**Exercise:** Restate all of the data below word for word.

**Data shown:**
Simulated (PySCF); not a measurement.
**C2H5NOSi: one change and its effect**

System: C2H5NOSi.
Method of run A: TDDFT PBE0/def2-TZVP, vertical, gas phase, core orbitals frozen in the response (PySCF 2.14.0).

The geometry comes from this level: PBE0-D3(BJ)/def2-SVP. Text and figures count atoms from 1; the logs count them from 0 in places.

**Exercise result:**
Simulated (PySCF); not a measurement.
**C2H5NOSi: one change and its effect**

System: C2H5NOSi.
Method of run A: TDDFT PBE0/def2-TZVP, vertical, gas phase, core orbitals frozen in the response (PySCF 2.14.0).

The geometry comes from this level: PBE0-D3(BJ)/def2-SVP. Text and figures count atoms from 1; the logs count them from 0 in places.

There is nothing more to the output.